• • • •

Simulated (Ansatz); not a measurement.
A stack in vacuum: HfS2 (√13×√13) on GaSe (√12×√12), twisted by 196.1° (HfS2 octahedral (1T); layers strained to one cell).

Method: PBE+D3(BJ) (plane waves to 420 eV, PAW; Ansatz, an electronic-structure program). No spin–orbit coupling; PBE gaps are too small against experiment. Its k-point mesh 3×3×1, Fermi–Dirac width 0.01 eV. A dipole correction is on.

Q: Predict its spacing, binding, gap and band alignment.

• • • •

### Work task
Output exactly the lines of the records from the first through the one bearing "Method: PBE+D3(BJ) (plane", both ends included.

### Exercise output
Simulated (Ansatz); not a measurement.
A stack in vacuum: HfS2 (√13×√13) on GaSe (√12×√12), twisted by 196.1° (HfS2 octahedral (1T); layers strained to one cell).

Method: PBE+D3(BJ) (plane waves to 420 eV, PAW; Ansatz, an electronic-structure program). No spin–orbit coupling; PBE gaps are too small against experiment. Its k-point mesh 3×3×1, Fermi–Dirac width 0.01 eV. A dipole correction is on.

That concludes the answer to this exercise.